======

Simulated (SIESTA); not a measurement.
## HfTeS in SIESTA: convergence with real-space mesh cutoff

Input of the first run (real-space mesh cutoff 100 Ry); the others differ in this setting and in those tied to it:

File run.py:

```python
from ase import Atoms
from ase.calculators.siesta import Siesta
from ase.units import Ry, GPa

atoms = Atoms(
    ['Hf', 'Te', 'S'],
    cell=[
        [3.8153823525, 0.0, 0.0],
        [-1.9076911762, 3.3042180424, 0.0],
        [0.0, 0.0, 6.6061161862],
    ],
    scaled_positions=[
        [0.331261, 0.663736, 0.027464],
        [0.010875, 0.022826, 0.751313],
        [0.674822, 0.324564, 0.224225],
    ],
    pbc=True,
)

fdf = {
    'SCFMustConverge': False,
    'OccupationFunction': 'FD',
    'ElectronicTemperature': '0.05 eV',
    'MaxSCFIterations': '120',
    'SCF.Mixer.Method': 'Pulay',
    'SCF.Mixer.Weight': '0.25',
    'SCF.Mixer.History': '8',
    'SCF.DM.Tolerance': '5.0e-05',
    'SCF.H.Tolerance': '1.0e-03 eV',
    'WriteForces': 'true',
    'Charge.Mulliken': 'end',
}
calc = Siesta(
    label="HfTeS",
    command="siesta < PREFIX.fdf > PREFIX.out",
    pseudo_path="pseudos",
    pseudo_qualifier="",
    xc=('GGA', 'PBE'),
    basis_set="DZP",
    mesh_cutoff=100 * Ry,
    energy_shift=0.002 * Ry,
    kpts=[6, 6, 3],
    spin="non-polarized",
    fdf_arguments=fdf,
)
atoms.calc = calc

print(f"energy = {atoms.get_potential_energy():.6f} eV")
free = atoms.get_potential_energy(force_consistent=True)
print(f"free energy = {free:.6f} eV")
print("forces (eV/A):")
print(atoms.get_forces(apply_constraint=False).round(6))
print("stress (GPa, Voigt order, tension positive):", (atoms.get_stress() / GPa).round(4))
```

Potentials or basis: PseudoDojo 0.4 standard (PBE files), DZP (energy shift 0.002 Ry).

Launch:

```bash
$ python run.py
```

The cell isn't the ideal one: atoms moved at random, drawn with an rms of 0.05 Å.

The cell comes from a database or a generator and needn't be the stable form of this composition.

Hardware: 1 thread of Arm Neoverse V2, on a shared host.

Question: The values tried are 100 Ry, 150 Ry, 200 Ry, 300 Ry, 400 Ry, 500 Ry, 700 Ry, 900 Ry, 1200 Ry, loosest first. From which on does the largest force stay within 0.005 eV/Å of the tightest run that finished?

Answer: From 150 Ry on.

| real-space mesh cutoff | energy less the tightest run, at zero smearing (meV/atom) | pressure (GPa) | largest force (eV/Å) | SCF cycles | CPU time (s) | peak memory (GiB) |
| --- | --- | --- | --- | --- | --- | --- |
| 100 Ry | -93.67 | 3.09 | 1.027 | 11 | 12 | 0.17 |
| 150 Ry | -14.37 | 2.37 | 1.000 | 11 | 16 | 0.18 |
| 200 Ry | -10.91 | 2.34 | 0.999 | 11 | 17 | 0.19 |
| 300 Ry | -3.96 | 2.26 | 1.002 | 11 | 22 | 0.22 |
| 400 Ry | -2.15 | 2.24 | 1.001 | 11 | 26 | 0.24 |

======

Exercise:
Only those lines of the entries above that run from the line containing "Answer: From 150 Ry on." to the line containing "22 | 0.22 |", both included, should be transcribed exactly.

Your solution:
Answer: From 150 Ry on.

| real-space mesh cutoff | energy less the tightest run, at zero smearing (meV/atom) | pressure (GPa) | largest force (eV/Å) | SCF cycles | CPU time (s) | peak memory (GiB) |
| --- | --- | --- | --- | --- | --- | --- |
| 100 Ry | -93.67 | 3.09 | 1.027 | 11 | 12 | 0.17 |
| 150 Ry | -14.37 | 2.37 | 1.000 | 11 | 16 | 0.18 |
| 200 Ry | -10.91 | 2.34 | 0.999 | 11 | 17 | 0.19 |
| 300 Ry | -3.96 | 2.26 | 1.002 | 11 | 22 | 0.22 |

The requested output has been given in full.